● ● ●

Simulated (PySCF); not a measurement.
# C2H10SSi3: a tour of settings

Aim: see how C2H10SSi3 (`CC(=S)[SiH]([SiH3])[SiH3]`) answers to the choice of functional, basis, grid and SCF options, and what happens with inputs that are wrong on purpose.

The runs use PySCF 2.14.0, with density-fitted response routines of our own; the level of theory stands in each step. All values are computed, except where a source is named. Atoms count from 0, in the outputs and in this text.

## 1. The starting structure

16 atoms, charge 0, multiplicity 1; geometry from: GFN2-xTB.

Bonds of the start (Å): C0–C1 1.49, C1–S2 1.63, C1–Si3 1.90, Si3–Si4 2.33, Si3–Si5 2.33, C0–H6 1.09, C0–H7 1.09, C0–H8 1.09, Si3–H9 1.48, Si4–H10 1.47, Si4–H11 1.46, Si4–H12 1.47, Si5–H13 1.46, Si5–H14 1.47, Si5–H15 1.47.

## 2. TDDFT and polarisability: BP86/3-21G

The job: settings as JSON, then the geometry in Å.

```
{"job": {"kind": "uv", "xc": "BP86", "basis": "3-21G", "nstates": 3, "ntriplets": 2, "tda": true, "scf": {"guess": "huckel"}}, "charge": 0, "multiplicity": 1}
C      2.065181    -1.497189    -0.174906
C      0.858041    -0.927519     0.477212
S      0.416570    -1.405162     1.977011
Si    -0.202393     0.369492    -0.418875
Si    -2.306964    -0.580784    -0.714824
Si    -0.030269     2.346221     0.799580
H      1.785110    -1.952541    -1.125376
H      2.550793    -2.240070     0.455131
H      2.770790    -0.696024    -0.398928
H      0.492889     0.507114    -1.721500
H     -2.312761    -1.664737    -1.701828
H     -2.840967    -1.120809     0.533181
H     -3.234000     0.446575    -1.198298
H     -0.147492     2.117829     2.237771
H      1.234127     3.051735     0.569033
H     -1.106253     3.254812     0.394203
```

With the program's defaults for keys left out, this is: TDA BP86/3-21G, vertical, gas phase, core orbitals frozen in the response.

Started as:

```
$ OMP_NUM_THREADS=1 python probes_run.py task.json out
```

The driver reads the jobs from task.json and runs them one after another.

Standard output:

● ● ●

Reproduce only what lies between the start of the listing above and the end of the line containing "## 1. The starting structure", keeping every line exact.

Simulated (PySCF); not a measurement.
# C2H10SSi3: a tour of settings

Aim: see how C2H10SSi3 (`CC(=S)[SiH]([SiH3])[SiH3]`) answers to the choice of functional, basis, grid and SCF options, and what happens with inputs that are wrong on purpose.

The runs use PySCF 2.14.0, with density-fitted response routines of our own; the level of theory stands in each step. All values are computed, except where a source is named. Atoms count from 0, in the outputs and in this text.

## 1. The starting structure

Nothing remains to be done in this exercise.